*Raw data*
--

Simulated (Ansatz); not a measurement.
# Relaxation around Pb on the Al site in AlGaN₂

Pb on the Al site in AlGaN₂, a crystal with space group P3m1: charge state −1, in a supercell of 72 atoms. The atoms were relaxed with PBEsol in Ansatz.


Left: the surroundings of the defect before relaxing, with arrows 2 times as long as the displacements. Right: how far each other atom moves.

--

*Required action*
Your output should match the records above word for word.

*Task output*
Simulated (Ansatz); not a measurement.
# Relaxation around Pb on the Al site in AlGaN₂

Pb on the Al site in AlGaN₂, a crystal with space group P3m1: charge state −1, in a supercell of 72 atoms. The atoms were relaxed with PBEsol in Ansatz.


Left: the surroundings of the defect before relaxing, with arrows 2 times as long as the displacements. Right: how far each other atom moves.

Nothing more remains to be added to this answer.